## Required action
Would you retype every entry that follows without altering a word?

►

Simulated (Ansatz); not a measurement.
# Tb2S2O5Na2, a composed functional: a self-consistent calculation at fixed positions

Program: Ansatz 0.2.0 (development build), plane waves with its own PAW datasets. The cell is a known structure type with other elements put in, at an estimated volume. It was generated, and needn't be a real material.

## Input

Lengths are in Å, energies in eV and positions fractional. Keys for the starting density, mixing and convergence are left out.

◄

## Written response
Simulated (Ansatz); not a measurement.
# Tb2S2O5Na2, a composed functional: a self-consistent calculation at fixed positions

Program: Ansatz 0.2.0 (development build), plane waves with its own PAW datasets. The cell is a known structure type with other elements put in, at an estimated volume. It was generated, and needn't be a real material.

## Input

Lengths are in Å, energies in eV and positions fractional. Keys for the starting density, mixing and convergence are left out.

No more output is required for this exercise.